- - -
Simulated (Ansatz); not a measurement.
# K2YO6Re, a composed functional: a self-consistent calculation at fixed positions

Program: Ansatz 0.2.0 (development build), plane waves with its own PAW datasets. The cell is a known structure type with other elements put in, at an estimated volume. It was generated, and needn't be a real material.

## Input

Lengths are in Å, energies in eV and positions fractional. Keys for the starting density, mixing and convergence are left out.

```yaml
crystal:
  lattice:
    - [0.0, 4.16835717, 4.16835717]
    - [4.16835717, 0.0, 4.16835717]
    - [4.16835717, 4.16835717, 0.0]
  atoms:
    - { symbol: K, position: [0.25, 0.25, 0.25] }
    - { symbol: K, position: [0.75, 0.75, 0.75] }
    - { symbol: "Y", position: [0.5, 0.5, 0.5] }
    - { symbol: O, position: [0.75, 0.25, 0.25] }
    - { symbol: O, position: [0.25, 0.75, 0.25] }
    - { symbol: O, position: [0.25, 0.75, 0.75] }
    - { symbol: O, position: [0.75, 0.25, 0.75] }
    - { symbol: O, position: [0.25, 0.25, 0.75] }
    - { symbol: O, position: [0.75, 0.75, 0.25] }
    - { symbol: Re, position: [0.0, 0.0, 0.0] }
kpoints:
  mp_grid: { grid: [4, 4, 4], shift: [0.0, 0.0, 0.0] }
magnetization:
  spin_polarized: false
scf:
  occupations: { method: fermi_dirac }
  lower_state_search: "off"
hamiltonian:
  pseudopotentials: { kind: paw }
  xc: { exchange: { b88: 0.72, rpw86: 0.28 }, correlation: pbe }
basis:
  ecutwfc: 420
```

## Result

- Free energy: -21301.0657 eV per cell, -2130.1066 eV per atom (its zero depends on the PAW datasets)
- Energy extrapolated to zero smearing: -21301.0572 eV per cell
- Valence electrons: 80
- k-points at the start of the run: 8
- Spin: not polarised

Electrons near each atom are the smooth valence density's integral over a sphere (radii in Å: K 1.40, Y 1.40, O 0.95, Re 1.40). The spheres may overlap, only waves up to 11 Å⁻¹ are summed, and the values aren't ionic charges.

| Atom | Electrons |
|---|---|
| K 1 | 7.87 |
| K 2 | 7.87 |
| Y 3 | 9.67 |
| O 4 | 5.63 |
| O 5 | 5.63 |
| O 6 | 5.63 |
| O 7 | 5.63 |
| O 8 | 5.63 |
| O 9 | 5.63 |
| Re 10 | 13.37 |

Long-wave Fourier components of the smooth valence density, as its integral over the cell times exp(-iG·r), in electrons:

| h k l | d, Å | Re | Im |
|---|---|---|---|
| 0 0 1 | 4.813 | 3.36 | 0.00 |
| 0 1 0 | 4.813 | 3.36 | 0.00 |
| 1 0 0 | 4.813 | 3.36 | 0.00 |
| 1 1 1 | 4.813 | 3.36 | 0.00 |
- - -

> [Assignment] Write out, exactly and with nothing else, the lines of the listing above from its first line through the line with "# K2YO6Re, a".

> [Exercise solution]
Simulated (Ansatz); not a measurement.
# K2YO6Re, a composed functional: a self-consistent calculation at fixed positions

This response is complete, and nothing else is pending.